§ TASK ITEM
Retype exactly the lines below, beginning with the first and ending with the line where "## 4. Full relaxation (candidate A)" appears.

§ INFORMATION SHOWN
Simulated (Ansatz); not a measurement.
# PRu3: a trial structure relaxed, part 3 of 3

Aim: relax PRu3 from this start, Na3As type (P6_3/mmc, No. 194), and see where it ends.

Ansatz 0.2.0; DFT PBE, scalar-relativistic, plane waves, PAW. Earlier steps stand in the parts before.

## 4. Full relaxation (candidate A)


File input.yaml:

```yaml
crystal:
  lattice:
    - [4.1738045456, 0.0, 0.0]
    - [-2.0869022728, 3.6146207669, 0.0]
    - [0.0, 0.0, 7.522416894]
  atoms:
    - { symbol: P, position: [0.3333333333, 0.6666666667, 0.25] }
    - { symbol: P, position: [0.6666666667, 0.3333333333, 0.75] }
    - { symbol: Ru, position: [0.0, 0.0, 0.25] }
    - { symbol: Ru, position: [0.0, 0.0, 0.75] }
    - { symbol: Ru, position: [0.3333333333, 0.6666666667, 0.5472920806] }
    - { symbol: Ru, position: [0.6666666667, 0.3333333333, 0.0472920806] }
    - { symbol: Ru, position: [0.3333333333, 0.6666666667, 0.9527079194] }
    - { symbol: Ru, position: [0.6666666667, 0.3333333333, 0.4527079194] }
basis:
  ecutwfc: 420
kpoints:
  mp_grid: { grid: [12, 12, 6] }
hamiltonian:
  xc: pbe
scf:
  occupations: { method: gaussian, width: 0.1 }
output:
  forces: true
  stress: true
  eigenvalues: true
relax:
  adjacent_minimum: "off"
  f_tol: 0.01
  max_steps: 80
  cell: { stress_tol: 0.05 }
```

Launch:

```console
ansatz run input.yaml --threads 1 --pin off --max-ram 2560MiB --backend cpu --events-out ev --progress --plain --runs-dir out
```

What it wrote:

§ EXERCISE SOLUTION
Simulated (Ansatz); not a measurement.
# PRu3: a trial structure relaxed, part 3 of 3

Aim: relax PRu3 from this start, Na3As type (P6_3/mmc, No. 194), and see where it ends.

Ansatz 0.2.0; DFT PBE, scalar-relativistic, plane waves, PAW. Earlier steps stand in the parts before.

## 4. Full relaxation (candidate A)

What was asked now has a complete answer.